# Work task
Only the lines from the first line of the records through the line containing "Aim: to see" belong in the answer. Copy them exactly.

# Data extracts
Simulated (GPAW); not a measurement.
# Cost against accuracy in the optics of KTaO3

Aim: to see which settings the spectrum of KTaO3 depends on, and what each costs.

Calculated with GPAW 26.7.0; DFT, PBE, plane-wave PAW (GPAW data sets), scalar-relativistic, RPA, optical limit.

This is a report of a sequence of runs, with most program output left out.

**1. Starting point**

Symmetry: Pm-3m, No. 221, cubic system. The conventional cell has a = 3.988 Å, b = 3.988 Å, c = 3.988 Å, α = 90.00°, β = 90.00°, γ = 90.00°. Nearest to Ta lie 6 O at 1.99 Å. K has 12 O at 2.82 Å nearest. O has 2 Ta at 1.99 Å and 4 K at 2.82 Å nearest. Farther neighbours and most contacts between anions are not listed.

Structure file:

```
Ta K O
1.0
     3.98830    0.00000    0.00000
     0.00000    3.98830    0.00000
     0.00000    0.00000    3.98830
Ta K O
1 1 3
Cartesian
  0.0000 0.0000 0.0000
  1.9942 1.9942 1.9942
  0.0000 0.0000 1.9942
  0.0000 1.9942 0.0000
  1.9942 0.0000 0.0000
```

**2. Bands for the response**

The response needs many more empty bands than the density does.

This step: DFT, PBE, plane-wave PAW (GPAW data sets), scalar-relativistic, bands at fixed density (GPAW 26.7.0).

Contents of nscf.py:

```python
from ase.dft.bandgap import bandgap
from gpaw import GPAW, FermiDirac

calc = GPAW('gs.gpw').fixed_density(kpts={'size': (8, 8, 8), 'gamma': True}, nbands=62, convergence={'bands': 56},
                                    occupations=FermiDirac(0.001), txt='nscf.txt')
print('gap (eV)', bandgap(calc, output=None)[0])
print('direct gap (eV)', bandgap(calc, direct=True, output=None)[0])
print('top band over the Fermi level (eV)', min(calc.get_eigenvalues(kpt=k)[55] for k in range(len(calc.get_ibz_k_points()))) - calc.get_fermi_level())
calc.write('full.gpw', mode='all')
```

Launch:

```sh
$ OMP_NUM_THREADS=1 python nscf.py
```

# Your solution
Simulated (GPAW); not a measurement.
# Cost against accuracy in the optics of KTaO3

Aim: to see which settings the spectrum of KTaO3 depends on, and what each costs.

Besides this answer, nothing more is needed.